━━━ DATA SECTION
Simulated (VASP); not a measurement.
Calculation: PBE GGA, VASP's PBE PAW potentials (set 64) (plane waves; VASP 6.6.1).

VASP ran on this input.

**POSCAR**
━━━━━━

* ACTION ITEM *
Output the records in full, keeping them exactly as they are.

* WRITTEN RESPONSE *
Simulated (VASP); not a measurement.
Calculation: PBE GGA, VASP's PBE PAW potentials (set 64) (plane waves; VASP 6.6.1).

VASP ran on this input.

**POSCAR**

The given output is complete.